Exercise
Word for word, reproduce each entry.

Data section
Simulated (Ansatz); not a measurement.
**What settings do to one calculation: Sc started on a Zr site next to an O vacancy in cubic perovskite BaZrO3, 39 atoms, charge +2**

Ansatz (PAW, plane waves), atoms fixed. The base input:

Problem solution
Simulated (Ansatz); not a measurement.
**What settings do to one calculation: Sc started on a Zr site next to an O vacancy in cubic perovskite BaZrO3, 39 atoms, charge +2**

Ansatz (PAW, plane waves), atoms fixed. The base input:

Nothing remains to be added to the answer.